Below are some records. Print exactly the lines between the one holding "Starting structure of" and the one holding "Method: Ansatz, DFT, PBEsol, PAW, plane", inclusive, and nothing else.

**** Record set ****

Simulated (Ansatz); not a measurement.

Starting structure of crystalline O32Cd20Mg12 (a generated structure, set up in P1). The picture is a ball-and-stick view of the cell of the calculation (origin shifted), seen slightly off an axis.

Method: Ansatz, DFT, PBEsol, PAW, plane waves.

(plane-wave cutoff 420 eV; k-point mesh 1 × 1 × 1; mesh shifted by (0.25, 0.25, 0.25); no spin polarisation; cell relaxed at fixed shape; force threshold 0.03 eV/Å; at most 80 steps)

****

:: Answer space ::
Starting structure of crystalline O32Cd20Mg12 (a generated structure, set up in P1). The picture is a ball-and-stick view of the cell of the calculation (origin shifted), seen slightly off an axis.

Method: Ansatz, DFT, PBEsol, PAW, plane waves.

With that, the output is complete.